◆ **PROVIDED DATA**:
=======

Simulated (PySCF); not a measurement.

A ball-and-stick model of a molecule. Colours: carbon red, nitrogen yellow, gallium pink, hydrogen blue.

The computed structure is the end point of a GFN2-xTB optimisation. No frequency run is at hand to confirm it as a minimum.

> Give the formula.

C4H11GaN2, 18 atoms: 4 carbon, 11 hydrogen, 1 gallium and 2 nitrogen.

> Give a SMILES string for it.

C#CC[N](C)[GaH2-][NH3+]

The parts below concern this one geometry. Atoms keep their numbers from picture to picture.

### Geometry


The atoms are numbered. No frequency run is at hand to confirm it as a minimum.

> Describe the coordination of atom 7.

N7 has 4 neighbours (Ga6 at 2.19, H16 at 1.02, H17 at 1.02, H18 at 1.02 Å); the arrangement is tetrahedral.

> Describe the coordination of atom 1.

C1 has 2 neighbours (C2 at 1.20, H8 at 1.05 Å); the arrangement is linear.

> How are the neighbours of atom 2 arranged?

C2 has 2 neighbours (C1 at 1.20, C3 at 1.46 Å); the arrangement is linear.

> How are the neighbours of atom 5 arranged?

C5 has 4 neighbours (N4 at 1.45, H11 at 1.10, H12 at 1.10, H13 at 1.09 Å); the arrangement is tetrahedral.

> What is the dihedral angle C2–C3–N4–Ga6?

=======

◆ **WORK ITEM**: Write the opening line of the data above and every line after it, exactly, stopping once you have written the line with "The computed structure".

◆ **EXERCISE OUTPUT**:
Simulated (PySCF); not a measurement.

A ball-and-stick model of a molecule. Colours: carbon red, nitrogen yellow, gallium pink, hydrogen blue.

The computed structure is the end point of a GFN2-xTB optimisation. No frequency run is at hand to confirm it as a minimum.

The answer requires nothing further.